Provide again, from the entries below, every line from the one containing "Theory: DFT, PBEsol, PAW, plane" through the one containing "What do the curves and the structures tell?", exactly as written, and no other line.

------------------------------------------------------------------------
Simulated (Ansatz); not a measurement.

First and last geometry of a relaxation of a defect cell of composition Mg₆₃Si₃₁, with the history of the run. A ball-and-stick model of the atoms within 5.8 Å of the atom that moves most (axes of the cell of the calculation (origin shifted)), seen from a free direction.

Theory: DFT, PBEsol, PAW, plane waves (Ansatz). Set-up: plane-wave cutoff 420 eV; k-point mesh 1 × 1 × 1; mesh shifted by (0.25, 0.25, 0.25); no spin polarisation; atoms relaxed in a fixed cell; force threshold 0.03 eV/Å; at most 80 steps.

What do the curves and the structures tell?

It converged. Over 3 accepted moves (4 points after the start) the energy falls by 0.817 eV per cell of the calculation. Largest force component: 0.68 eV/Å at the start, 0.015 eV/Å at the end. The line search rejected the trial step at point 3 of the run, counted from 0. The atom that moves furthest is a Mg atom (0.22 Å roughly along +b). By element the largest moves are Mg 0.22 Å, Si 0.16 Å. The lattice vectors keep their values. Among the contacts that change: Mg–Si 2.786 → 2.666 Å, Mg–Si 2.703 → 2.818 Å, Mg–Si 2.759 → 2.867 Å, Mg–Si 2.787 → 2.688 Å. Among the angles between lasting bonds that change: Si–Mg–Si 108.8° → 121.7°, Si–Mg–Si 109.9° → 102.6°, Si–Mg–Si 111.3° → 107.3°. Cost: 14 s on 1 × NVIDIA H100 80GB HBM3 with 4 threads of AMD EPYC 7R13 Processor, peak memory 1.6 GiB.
------------------------------------------------------------------------

* _Answer box_:
Theory: DFT, PBEsol, PAW, plane waves (Ansatz). Set-up: plane-wave cutoff 420 eV; k-point mesh 1 × 1 × 1; mesh shifted by (0.25, 0.25, 0.25); no spin polarisation; atoms relaxed in a fixed cell; force threshold 0.03 eV/Å; at most 80 steps.

What do the curves and the structures tell?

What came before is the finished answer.